• [REQUIRED ACTION]: Print, in exact form, the lines below from the one containing "Which values does VASP return?" through the one containing "from the codes.", and omit all others.

##########

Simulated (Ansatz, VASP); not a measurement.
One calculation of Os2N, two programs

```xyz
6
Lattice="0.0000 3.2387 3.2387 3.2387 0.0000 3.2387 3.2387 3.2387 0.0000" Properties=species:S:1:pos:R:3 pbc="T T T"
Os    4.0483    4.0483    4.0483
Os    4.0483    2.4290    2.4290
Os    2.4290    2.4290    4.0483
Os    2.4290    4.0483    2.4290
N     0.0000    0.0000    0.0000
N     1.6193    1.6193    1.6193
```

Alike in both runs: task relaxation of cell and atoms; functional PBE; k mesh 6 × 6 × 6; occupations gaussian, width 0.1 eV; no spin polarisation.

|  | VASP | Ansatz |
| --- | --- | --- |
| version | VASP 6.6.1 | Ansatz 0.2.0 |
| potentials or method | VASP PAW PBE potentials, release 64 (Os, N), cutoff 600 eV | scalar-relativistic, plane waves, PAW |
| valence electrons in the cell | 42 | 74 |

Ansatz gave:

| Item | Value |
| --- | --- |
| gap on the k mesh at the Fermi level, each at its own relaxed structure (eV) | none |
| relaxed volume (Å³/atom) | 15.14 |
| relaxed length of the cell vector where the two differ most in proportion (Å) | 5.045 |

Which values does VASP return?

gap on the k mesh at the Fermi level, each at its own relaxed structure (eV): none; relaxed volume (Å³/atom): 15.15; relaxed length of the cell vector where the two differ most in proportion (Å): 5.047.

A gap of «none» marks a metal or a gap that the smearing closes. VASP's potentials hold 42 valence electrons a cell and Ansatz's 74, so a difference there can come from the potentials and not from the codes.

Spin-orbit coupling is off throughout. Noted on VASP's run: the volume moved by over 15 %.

##########

• [WRITTEN REPLY]:
Which values does VASP return?

gap on the k mesh at the Fermi level, each at its own relaxed structure (eV): none; relaxed volume (Å³/atom): 15.15; relaxed length of the cell vector where the two differ most in proportion (Å): 5.047.

A gap of «none» marks a metal or a gap that the smearing closes. VASP's potentials hold 42 valence electrons a cell and Ansatz's 74, so a difference there can come from the potentials and not from the codes.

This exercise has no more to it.